Assignment »
Only the lines from the start of the data through the one containing "The input holds" belong in your answer; return them exactly.

============
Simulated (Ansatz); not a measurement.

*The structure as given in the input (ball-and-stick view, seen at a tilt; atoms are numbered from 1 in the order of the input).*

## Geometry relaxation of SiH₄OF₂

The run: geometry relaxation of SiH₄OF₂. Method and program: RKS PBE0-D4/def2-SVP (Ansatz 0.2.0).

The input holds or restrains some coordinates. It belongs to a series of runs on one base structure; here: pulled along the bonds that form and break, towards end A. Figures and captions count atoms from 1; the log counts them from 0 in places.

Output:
============

Answer section »
Simulated (Ansatz); not a measurement.

*The structure as given in the input (ball-and-stick view, seen at a tilt; atoms are numbered from 1 in the order of the input).*

## Geometry relaxation of SiH₄OF₂

The run: geometry relaxation of SiH₄OF₂. Method and program: RKS PBE0-D4/def2-SVP (Ansatz 0.2.0).

The input holds or restrains some coordinates. It belongs to a series of runs on one base structure; here: pulled along the bonds that form and break, towards end A. Figures and captions count atoms from 1; the log counts them from 0 in places.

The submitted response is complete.